ACTIVITY: Please reproduce verbatim the lines below, from the first through the one with "690.6 | 72 | 0.0 |".

-------- DATA FOR ANALYSIS

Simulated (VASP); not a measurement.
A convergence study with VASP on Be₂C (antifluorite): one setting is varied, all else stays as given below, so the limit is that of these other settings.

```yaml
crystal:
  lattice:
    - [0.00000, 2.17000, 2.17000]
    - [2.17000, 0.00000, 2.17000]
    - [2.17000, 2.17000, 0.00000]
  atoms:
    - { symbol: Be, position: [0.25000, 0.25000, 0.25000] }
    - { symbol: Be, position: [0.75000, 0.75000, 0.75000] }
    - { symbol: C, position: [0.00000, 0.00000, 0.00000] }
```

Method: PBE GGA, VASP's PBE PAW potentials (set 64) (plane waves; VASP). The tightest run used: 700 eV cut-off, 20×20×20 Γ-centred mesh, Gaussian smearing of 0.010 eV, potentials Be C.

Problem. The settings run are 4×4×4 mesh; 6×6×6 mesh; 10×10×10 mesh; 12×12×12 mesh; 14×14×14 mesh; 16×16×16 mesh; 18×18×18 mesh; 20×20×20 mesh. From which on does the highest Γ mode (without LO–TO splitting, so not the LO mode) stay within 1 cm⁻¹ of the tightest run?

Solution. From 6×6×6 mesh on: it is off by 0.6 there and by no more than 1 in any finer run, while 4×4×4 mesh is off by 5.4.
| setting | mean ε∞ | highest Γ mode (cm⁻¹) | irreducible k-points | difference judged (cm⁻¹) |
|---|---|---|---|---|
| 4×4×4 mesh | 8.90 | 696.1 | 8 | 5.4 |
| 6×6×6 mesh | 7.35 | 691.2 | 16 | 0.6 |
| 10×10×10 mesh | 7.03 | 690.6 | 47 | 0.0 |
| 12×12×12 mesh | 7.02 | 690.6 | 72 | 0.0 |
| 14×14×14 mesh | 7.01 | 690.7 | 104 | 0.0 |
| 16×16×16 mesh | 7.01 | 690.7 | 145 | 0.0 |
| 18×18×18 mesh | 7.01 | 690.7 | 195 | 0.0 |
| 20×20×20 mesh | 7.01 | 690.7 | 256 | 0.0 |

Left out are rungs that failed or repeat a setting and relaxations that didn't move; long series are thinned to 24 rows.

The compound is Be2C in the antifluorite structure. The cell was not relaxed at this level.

----------------

WRITTEN RESPONSE:
Simulated (VASP); not a measurement.
A convergence study with VASP on Be₂C (antifluorite): one setting is varied, all else stays as given below, so the limit is that of these other settings.

```yaml
crystal:
  lattice:
    - [0.00000, 2.17000, 2.17000]
    - [2.17000, 0.00000, 2.17000]
    - [2.17000, 2.17000, 0.00000]
  atoms:
    - { symbol: Be, position: [0.25000, 0.25000, 0.25000] }
    - { symbol: Be, position: [0.75000, 0.75000, 0.75000] }
    - { symbol: C, position: [0.00000, 0.00000, 0.00000] }
```

Method: PBE GGA, VASP's PBE PAW potentials (set 64) (plane waves; VASP). The tightest run used: 700 eV cut-off, 20×20×20 Γ-centred mesh, Gaussian smearing of 0.010 eV, potentials Be C.

Problem. The settings run are 4×4×4 mesh; 6×6×6 mesh; 10×10×10 mesh; 12×12×12 mesh; 14×14×14 mesh; 16×16×16 mesh; 18×18×18 mesh; 20×20×20 mesh. From which on does the highest Γ mode (without LO–TO splitting, so not the LO mode) stay within 1 cm⁻¹ of the tightest run?

Solution. From 6×6×6 mesh on: it is off by 0.6 there and by no more than 1 in any finer run, while 4×4×4 mesh is off by 5.4.
| setting | mean ε∞ | highest Γ mode (cm⁻¹) | irreducible k-points | difference judged (cm⁻¹) |
|---|---|---|---|---|
| 4×4×4 mesh | 8.90 | 696.1 | 8 | 5.4 |
| 6×6×6 mesh | 7.35 | 691.2 | 16 | 0.6 |
| 10×10×10 mesh | 7.03 | 690.6 | 47 | 0.0 |
| 12×12×12 mesh | 7.02 | 690.6 | 72 | 0.0 |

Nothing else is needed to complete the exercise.